──────────────────────────────

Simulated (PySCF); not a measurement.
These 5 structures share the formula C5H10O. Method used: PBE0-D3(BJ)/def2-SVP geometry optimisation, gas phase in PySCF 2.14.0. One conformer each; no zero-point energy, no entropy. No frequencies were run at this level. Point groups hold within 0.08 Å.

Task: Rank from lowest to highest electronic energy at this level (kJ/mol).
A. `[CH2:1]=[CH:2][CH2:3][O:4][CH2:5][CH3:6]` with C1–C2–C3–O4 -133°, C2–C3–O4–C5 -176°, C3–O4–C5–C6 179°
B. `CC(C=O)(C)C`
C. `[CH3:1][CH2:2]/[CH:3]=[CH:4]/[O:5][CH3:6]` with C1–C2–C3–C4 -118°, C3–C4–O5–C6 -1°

──────────────────────────────

** Task item **
Go through the material and set every line down again exactly.

** Exercise solution **
Simulated (PySCF); not a measurement.
These 5 structures share the formula C5H10O. Method used: PBE0-D3(BJ)/def2-SVP geometry optimisation, gas phase in PySCF 2.14.0. One conformer each; no zero-point energy, no entropy. No frequencies were run at this level. Point groups hold within 0.08 Å.

Task: Rank from lowest to highest electronic energy at this level (kJ/mol).
A. `[CH2:1]=[CH:2][CH2:3][O:4][CH2:5][CH3:6]` with C1–C2–C3–O4 -133°, C2–C3–O4–C5 -176°, C3–O4–C5–C6 179°
B. `CC(C=O)(C)C`
C. `[CH3:1][CH2:2]/[CH:3]=[CH:4]/[O:5][CH3:6]` with C1–C2–C3–C4 -118°, C3–C4–O5–C6 -1°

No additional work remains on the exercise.